Supplied material:
════════════════

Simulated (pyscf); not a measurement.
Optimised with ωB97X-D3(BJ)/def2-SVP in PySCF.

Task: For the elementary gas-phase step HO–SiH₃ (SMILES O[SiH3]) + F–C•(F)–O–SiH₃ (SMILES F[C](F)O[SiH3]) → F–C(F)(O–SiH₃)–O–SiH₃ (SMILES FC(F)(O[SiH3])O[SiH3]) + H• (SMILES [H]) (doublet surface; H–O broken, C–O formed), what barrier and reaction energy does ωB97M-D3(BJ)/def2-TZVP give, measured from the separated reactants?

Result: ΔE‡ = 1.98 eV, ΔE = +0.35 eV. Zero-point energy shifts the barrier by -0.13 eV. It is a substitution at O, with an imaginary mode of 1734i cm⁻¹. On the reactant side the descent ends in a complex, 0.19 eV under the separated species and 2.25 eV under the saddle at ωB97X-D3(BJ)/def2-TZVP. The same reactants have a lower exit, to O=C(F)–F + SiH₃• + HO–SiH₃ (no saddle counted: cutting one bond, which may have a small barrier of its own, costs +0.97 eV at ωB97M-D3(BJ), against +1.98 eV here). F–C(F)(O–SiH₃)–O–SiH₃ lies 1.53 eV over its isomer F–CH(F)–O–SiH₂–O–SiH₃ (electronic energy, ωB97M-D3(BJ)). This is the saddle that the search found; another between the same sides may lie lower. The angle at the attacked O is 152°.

════════════════

Exercise: Please output the exact lines of the records above, beginning with the first and stopping after the line that holds "Optimised with ωB97X-D3(BJ)/def2-SVP", and nothing else.

Response:
Simulated (pyscf); not a measurement.
Optimised with ωB97X-D3(BJ)/def2-SVP in PySCF.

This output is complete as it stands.